===== Data for analysis

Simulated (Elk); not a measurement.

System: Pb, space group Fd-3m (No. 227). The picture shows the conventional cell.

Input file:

==========

*Work task*: The material above needs to be copied out in full, exactly as given.

*Your response*:
Simulated (Elk); not a measurement.

System: Pb, space group Fd-3m (No. 227). The picture shows the conventional cell.

Input file:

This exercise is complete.